Return the complete listing without omission.

[Dataset records]
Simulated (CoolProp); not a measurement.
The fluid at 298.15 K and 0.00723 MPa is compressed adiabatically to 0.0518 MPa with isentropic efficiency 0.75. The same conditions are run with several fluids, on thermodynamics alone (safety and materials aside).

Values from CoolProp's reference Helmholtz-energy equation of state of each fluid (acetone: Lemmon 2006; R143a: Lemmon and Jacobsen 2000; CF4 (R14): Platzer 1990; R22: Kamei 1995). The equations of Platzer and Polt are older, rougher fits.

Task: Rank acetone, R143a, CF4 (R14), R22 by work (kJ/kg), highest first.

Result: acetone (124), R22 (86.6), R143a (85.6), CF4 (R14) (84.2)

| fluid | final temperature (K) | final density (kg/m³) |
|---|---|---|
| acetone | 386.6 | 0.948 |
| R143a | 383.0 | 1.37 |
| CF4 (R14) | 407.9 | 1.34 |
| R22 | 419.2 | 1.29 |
[/Dataset records]

Response box:
Simulated (CoolProp); not a measurement.
The fluid at 298.15 K and 0.00723 MPa is compressed adiabatically to 0.0518 MPa with isentropic efficiency 0.75. The same conditions are run with several fluids, on thermodynamics alone (safety and materials aside).

Values from CoolProp's reference Helmholtz-energy equation of state of each fluid (acetone: Lemmon 2006; R143a: Lemmon and Jacobsen 2000; CF4 (R14): Platzer 1990; R22: Kamei 1995). The equations of Platzer and Polt are older, rougher fits.

Task: Rank acetone, R143a, CF4 (R14), R22 by work (kJ/kg), highest first.

Result: acetone (124), R22 (86.6), R143a (85.6), CF4 (R14) (84.2)

| fluid | final temperature (K) | final density (kg/m³) |
|---|---|---|
| acetone | 386.6 | 0.948 |
| R143a | 383.0 | 1.37 |
| CF4 (R14) | 407.9 | 1.34 |
| R22 | 419.2 | 1.29 |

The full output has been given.